_Provided records_.
==*==

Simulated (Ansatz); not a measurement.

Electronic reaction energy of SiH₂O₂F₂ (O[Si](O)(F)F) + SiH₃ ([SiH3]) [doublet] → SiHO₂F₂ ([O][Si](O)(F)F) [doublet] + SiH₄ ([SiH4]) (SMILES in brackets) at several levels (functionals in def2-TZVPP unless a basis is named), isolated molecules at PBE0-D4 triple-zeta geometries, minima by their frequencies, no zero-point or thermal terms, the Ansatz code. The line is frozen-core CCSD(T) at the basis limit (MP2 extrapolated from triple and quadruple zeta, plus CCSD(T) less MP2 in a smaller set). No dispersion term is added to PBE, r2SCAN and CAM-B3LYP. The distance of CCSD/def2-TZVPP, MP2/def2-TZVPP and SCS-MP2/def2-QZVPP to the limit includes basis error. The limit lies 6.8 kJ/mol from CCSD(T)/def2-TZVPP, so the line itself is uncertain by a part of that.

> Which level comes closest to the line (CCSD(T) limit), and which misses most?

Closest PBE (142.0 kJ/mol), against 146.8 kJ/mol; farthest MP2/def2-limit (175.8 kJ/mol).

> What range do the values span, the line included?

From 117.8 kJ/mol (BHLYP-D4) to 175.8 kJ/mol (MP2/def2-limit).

==*==

_Activity_. Going back to the entries above, set down exactly the lines that begin at the one with "which misses most?" and end at the one with "the line included?", both included, and nothing else.

_Solution_.
> Which level comes closest to the line (CCSD(T) limit), and which misses most?

Closest PBE (142.0 kJ/mol), against 146.8 kJ/mol; farthest MP2/def2-limit (175.8 kJ/mol).

> What range do the values span, the line included?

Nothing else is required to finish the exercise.